> Assignment
Write the entries out in full, matching them exactly.

────────

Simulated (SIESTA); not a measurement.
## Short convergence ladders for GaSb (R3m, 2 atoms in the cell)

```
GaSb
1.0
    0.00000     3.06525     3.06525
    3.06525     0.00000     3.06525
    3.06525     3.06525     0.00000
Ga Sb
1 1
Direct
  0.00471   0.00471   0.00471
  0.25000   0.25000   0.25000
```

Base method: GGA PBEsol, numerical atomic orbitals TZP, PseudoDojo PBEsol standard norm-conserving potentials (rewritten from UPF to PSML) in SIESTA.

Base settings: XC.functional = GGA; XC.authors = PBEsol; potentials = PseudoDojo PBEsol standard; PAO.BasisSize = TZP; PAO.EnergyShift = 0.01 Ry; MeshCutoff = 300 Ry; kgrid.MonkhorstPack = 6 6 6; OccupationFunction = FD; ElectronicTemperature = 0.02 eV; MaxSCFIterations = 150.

────────

> Response box
Simulated (SIESTA); not a measurement.
## Short convergence ladders for GaSb (R3m, 2 atoms in the cell)

```
GaSb
1.0
    0.00000     3.06525     3.06525
    3.06525     0.00000     3.06525
    3.06525     3.06525     0.00000
Ga Sb
1 1
Direct
  0.00471   0.00471   0.00471
  0.25000   0.25000   0.25000
```

Base method: GGA PBEsol, numerical atomic orbitals TZP, PseudoDojo PBEsol standard norm-conserving potentials (rewritten from UPF to PSML) in SIESTA.

Base settings: XC.functional = GGA; XC.authors = PBEsol; potentials = PseudoDojo PBEsol standard; PAO.BasisSize = TZP; PAO.EnergyShift = 0.01 Ry; MeshCutoff = 300 Ry; kgrid.MonkhorstPack = 6 6 6; OccupationFunction = FD; ElectronicTemperature = 0.02 eV; MaxSCFIterations = 150.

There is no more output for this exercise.